## ACTIVITY:
With the material below, print exactly the lines between the line holding "Functional | PBE |" and the line holding "spin polarisation |", inclusive. Add nothing else.

***
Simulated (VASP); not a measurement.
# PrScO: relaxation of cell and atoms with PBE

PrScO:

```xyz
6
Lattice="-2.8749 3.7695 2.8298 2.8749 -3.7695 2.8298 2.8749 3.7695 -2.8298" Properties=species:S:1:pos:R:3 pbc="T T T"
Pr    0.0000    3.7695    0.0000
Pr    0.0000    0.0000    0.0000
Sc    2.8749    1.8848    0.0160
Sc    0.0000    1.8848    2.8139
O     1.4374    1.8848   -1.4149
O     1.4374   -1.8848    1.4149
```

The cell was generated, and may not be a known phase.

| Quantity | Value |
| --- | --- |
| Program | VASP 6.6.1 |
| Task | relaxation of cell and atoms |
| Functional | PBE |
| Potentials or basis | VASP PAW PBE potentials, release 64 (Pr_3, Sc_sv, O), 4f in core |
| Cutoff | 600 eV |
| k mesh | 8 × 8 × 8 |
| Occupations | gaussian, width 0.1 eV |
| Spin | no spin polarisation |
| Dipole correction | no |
***

## TASK RESPONSE:
| Functional | PBE |
| Potentials or basis | VASP PAW PBE potentials, release 64 (Pr_3, Sc_sv, O), 4f in core |
| Cutoff | 600 eV |
| k mesh | 8 × 8 × 8 |
| Occupations | gaussian, width 0.1 eV |
| Spin | no spin polarisation |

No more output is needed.